=== Begin Enclosure ===

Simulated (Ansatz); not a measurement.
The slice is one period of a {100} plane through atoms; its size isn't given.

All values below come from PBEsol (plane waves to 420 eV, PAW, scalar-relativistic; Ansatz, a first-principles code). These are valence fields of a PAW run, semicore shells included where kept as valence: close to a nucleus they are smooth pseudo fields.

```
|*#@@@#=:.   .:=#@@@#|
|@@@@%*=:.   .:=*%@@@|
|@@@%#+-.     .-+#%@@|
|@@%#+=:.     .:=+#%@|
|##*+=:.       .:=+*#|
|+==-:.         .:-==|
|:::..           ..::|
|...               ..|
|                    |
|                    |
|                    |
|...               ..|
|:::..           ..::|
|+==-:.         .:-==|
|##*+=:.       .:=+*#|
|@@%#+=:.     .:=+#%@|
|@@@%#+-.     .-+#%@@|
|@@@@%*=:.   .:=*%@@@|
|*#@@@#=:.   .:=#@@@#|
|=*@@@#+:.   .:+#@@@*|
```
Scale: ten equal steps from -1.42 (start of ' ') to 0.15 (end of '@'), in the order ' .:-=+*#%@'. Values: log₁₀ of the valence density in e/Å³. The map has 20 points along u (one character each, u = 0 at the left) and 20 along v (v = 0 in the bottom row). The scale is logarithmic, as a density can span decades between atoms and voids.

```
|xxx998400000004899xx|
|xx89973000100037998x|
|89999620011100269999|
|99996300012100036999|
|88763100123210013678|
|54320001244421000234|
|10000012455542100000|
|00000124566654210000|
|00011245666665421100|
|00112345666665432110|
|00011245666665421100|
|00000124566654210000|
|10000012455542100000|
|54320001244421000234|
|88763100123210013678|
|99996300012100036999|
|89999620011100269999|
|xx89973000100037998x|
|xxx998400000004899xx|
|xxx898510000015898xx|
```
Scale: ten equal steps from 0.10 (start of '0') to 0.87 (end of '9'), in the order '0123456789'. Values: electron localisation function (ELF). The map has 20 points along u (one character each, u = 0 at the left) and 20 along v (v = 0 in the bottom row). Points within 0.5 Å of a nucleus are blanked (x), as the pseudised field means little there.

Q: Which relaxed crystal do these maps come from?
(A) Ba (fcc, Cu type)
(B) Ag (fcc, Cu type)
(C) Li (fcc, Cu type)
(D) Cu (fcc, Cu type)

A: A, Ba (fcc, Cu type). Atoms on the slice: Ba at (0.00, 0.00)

=== End Enclosure ===

* _Assignment_
If a line comes after the one that contains "(D) Cu (fcc, Cu type)", leave it out; return every line of the entries up to that point exactly, starting with the first, with that line included.

* _Task solution_
Simulated (Ansatz); not a measurement.
The slice is one period of a {100} plane through atoms; its size isn't given.

All values below come from PBEsol (plane waves to 420 eV, PAW, scalar-relativistic; Ansatz, a first-principles code). These are valence fields of a PAW run, semicore shells included where kept as valence: close to a nucleus they are smooth pseudo fields.

```
|*#@@@#=:.   .:=#@@@#|
|@@@@%*=:.   .:=*%@@@|
|@@@%#+-.     .-+#%@@|
|@@%#+=:.     .:=+#%@|
|##*+=:.       .:=+*#|
|+==-:.         .:-==|
|:::..           ..::|
|...               ..|
|                    |
|                    |
|                    |
|...               ..|
|:::..           ..::|
|+==-:.         .:-==|
|##*+=:.       .:=+*#|
|@@%#+=:.     .:=+#%@|
|@@@%#+-.     .-+#%@@|
|@@@@%*=:.   .:=*%@@@|
|*#@@@#=:.   .:=#@@@#|
|=*@@@#+:.   .:+#@@@*|
```
Scale: ten equal steps from -1.42 (start of ' ') to 0.15 (end of '@'), in the order ' .:-=+*#%@'. Values: log₁₀ of the valence density in e/Å³. The map has 20 points along u (one character each, u = 0 at the left) and 20 along v (v = 0 in the bottom row). The scale is logarithmic, as a density can span decades between atoms and voids.

```
|xxx998400000004899xx|
|xx89973000100037998x|
|89999620011100269999|
|99996300012100036999|
|88763100123210013678|
|54320001244421000234|
|10000012455542100000|
|00000124566654210000|
|00011245666665421100|
|00112345666665432110|
|00011245666665421100|
|00000124566654210000|
|10000012455542100000|
|54320001244421000234|
|88763100123210013678|
|99996300012100036999|
|89999620011100269999|
|xx89973000100037998x|
|xxx998400000004899xx|
|xxx898510000015898xx|
```
Scale: ten equal steps from 0.10 (start of '0') to 0.87 (end of '9'), in the order '0123456789'. Values: electron localisation function (ELF). The map has 20 points along u (one character each, u = 0 at the left) and 20 along v (v = 0 in the bottom row). Points within 0.5 Å of a nucleus are blanked (x), as the pseudised field means little there.

Q: Which relaxed crystal do these maps come from?
(A) Ba (fcc, Cu type)
(B) Ag (fcc, Cu type)
(C) Li (fcc, Cu type)
(D) Cu (fcc, Cu type)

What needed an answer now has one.